Start of Study material

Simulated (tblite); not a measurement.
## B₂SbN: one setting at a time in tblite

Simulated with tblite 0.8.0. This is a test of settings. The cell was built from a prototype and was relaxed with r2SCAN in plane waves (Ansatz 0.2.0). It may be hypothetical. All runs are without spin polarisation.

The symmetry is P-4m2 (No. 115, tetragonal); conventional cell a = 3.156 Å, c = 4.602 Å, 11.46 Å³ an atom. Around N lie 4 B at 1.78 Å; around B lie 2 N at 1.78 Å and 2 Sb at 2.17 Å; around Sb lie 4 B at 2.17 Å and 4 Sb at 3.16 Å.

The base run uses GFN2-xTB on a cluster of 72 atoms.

End of Study material

# Activity:
Take the material above and reproduce it word for word.

# Answer space:
Simulated (tblite); not a measurement.
## B₂SbN: one setting at a time in tblite

Simulated with tblite 0.8.0. This is a test of settings. The cell was built from a prototype and was relaxed with r2SCAN in plane waves (Ansatz 0.2.0). It may be hypothetical. All runs are without spin polarisation.

The symmetry is P-4m2 (No. 115, tetragonal); conventional cell a = 3.156 Å, c = 4.602 Å, 11.46 Å³ an atom. Around N lie 4 B at 1.78 Å; around B lie 2 N at 1.78 Å and 2 Sb at 2.17 Å; around Sb lie 4 B at 2.17 Å and 4 Sb at 3.16 Å.

The base run uses GFN2-xTB on a cluster of 72 atoms.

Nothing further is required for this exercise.